Provided information:
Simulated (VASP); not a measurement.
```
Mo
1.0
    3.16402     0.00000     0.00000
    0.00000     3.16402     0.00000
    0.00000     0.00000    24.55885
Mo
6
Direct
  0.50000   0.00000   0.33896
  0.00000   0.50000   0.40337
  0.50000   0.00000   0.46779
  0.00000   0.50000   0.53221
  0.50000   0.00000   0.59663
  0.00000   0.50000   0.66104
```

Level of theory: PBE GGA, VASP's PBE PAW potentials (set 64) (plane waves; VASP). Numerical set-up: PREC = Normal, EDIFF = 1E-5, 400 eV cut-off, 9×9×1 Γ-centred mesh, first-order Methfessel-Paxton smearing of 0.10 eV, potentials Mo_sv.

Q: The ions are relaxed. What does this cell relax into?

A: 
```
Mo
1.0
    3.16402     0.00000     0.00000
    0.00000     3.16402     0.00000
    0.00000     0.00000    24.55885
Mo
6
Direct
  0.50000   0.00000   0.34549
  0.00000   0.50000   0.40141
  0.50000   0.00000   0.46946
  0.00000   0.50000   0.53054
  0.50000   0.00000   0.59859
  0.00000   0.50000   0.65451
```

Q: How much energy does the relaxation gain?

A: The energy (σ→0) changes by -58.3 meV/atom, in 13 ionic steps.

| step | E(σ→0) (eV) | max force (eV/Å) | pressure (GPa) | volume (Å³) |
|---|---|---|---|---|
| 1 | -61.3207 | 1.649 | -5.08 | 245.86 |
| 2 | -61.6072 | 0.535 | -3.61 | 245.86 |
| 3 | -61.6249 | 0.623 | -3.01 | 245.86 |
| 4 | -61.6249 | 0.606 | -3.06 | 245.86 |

Work item: Print the whole listing once more, exactly as it stands.

Exercise response:
Simulated (VASP); not a measurement.
```
Mo
1.0
    3.16402     0.00000     0.00000
    0.00000     3.16402     0.00000
    0.00000     0.00000    24.55885
Mo
6
Direct
  0.50000   0.00000   0.33896
  0.00000   0.50000   0.40337
  0.50000   0.00000   0.46779
  0.00000   0.50000   0.53221
  0.50000   0.00000   0.59663
  0.00000   0.50000   0.66104
```

Level of theory: PBE GGA, VASP's PBE PAW potentials (set 64) (plane waves; VASP). Numerical set-up: PREC = Normal, EDIFF = 1E-5, 400 eV cut-off, 9×9×1 Γ-centred mesh, first-order Methfessel-Paxton smearing of 0.10 eV, potentials Mo_sv.

Q: The ions are relaxed. What does this cell relax into?

A: 
```
Mo
1.0
    3.16402     0.00000     0.00000
    0.00000     3.16402     0.00000
    0.00000     0.00000    24.55885
Mo
6
Direct
  0.50000   0.00000   0.34549
  0.00000   0.50000   0.40141
  0.50000   0.00000   0.46946
  0.00000   0.50000   0.53054
  0.50000   0.00000   0.59859
  0.00000   0.50000   0.65451
```

Q: How much energy does the relaxation gain?

A: The energy (σ→0) changes by -58.3 meV/atom, in 13 ionic steps.

| step | E(σ→0) (eV) | max force (eV/Å) | pressure (GPa) | volume (Å³) |
|---|---|---|---|---|
| 1 | -61.3207 | 1.649 | -5.08 | 245.86 |
| 2 | -61.6072 | 0.535 | -3.61 | 245.86 |
| 3 | -61.6249 | 0.623 | -3.01 | 245.86 |
| 4 | -61.6249 | 0.606 | -3.06 | 245.86 |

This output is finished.